Brief:
Nothing but the lines from the one with "# BAs: electronic" down to the one with "Each row is" should be returned, exactly and with both ends included, from the material below.

(Dataset records begins)
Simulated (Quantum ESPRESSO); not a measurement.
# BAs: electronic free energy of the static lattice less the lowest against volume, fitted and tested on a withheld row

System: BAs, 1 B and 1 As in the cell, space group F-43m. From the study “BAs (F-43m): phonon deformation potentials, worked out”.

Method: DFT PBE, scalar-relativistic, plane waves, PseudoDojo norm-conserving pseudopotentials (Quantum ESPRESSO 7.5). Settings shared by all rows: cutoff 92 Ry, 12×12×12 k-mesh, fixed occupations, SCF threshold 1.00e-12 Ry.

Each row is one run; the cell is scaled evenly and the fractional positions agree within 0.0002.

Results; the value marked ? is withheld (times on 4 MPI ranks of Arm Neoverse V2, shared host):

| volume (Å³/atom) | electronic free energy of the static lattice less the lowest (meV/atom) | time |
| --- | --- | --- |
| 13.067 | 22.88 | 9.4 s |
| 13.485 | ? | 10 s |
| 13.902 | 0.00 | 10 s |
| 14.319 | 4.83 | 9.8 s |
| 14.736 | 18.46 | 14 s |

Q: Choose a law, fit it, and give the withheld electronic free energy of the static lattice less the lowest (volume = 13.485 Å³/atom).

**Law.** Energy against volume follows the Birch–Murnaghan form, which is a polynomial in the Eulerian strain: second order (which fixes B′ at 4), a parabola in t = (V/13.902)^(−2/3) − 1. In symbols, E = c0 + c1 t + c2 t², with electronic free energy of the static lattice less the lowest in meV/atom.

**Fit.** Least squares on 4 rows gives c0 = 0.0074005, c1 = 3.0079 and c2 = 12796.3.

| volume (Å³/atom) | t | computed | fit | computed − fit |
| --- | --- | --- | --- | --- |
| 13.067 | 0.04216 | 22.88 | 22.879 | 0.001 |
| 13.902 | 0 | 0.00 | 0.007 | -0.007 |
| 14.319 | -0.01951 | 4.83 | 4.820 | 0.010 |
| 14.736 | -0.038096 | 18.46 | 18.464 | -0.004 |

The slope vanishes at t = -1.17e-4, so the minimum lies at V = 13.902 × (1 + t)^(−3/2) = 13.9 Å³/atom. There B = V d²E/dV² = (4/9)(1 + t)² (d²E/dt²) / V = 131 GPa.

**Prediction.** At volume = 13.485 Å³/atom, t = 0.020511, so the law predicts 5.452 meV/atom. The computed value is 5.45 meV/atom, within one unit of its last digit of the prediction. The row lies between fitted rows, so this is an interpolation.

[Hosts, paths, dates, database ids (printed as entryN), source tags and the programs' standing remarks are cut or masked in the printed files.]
(Dataset records ends)

Result:
# BAs: electronic free energy of the static lattice less the lowest against volume, fitted and tested on a withheld row

System: BAs, 1 B and 1 As in the cell, space group F-43m. From the study “BAs (F-43m): phonon deformation potentials, worked out”.

Method: DFT PBE, scalar-relativistic, plane waves, PseudoDojo norm-conserving pseudopotentials (Quantum ESPRESSO 7.5). Settings shared by all rows: cutoff 92 Ry, 12×12×12 k-mesh, fixed occupations, SCF threshold 1.00e-12 Ry.

Each row is one run; the cell is scaled evenly and the fractional positions agree within 0.0002.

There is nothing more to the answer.